Data provided »
————————

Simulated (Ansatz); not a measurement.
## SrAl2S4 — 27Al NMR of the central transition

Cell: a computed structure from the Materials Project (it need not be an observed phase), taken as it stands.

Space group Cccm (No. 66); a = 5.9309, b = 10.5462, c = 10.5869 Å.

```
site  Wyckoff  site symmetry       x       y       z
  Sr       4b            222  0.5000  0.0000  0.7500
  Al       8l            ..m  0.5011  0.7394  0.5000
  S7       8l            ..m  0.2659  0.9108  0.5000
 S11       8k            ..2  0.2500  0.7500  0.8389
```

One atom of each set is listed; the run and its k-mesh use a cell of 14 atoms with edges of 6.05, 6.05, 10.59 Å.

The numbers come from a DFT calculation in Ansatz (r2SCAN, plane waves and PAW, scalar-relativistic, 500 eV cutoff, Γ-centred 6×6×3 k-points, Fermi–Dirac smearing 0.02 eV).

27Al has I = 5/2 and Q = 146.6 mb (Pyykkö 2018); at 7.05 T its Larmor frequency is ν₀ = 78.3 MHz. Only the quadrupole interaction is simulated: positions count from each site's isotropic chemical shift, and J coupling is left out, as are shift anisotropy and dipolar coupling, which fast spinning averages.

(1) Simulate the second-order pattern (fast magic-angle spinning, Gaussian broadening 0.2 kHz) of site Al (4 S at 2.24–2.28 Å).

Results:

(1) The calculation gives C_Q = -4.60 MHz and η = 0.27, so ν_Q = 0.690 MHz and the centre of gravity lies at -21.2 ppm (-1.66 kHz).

————————

Task item » Output exactly one stretch of the listing: from the line containing "Cell: a computed" through the line containing "One atom of", both end lines included.

Written solution »
Cell: a computed structure from the Materials Project (it need not be an observed phase), taken as it stands.

Space group Cccm (No. 66); a = 5.9309, b = 10.5462, c = 10.5869 Å.

```
site  Wyckoff  site symmetry       x       y       z
  Sr       4b            222  0.5000  0.0000  0.7500
  Al       8l            ..m  0.5011  0.7394  0.5000
  S7       8l            ..m  0.2659  0.9108  0.5000
 S11       8k            ..2  0.2500  0.7500  0.8389
```

One atom of each set is listed; the run and its k-mesh use a cell of 14 atoms with edges of 6.05, 6.05, 10.59 Å.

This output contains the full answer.